■ **Information provided**
╭──
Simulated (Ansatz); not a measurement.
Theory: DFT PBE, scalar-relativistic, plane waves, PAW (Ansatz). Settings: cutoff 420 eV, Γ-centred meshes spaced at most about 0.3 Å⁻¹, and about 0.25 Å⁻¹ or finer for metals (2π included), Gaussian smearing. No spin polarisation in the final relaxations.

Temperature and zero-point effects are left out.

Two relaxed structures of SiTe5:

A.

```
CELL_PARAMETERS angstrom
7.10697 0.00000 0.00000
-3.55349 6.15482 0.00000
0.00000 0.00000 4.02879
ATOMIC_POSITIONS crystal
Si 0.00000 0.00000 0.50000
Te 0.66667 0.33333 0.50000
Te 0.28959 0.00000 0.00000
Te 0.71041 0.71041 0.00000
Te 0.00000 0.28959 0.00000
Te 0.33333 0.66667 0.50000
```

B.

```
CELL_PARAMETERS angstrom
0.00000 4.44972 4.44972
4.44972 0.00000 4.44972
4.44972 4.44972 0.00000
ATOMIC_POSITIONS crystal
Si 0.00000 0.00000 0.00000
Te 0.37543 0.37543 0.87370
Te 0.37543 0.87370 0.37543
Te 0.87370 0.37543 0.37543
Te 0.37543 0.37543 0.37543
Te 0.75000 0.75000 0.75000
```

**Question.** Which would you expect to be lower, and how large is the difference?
╰──

■ **Assigned task**
Beginning at the top of the data, extract each line through the line containing "Theory: DFT PBE, scalar-relativistic, plane" and return those lines exactly, with nothing added.

■ **Solution**
Simulated (Ansatz); not a measurement.
Theory: DFT PBE, scalar-relativistic, plane waves, PAW (Ansatz). Settings: cutoff 420 eV, Γ-centred meshes spaced at most about 0.3 Å⁻¹, and about 0.25 Å⁻¹ or finer for metals (2π included), Gaussian smearing. No spin polarisation in the final relaxations.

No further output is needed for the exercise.